━━━━━ RECORDED INFORMATION
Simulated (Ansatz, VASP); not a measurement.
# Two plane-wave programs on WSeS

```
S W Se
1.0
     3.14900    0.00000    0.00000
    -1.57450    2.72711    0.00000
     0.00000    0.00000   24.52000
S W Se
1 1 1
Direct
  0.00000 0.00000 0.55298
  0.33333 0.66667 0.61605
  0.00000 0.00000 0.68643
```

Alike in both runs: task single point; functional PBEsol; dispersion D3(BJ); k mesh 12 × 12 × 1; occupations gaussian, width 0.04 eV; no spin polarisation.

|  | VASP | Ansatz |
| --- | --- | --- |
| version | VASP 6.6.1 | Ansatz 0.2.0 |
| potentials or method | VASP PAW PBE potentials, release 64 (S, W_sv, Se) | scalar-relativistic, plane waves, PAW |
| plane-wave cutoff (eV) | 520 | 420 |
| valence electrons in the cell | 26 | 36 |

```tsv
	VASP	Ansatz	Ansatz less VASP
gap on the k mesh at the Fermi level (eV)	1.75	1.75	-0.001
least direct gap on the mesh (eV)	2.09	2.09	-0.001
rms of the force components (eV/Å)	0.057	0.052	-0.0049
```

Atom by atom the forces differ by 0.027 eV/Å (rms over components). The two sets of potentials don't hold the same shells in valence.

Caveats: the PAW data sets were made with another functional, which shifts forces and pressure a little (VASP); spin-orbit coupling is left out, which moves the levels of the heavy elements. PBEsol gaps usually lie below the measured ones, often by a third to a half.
━━━━━━━━━━

When you come to the line containing "Atom by atom", give it and stop; before that, repeat each line of the material exactly from the first one.

#### RESULT
Simulated (Ansatz, VASP); not a measurement.
# Two plane-wave programs on WSeS

```
S W Se
1.0
     3.14900    0.00000    0.00000
    -1.57450    2.72711    0.00000
     0.00000    0.00000   24.52000
S W Se
1 1 1
Direct
  0.00000 0.00000 0.55298
  0.33333 0.66667 0.61605
  0.00000 0.00000 0.68643
```

Alike in both runs: task single point; functional PBEsol; dispersion D3(BJ); k mesh 12 × 12 × 1; occupations gaussian, width 0.04 eV; no spin polarisation.

|  | VASP | Ansatz |
| --- | --- | --- |
| version | VASP 6.6.1 | Ansatz 0.2.0 |
| potentials or method | VASP PAW PBE potentials, release 64 (S, W_sv, Se) | scalar-relativistic, plane waves, PAW |
| plane-wave cutoff (eV) | 520 | 420 |
| valence electrons in the cell | 26 | 36 |

```tsv
	VASP	Ansatz	Ansatz less VASP
gap on the k mesh at the Fermi level (eV)	1.75	1.75	-0.001
least direct gap on the mesh (eV)	2.09	2.09	-0.001
rms of the force components (eV/Å)	0.057	0.052	-0.0049
```

Atom by atom the forces differ by 0.027 eV/Å (rms over components). The two sets of potentials don't hold the same shells in valence.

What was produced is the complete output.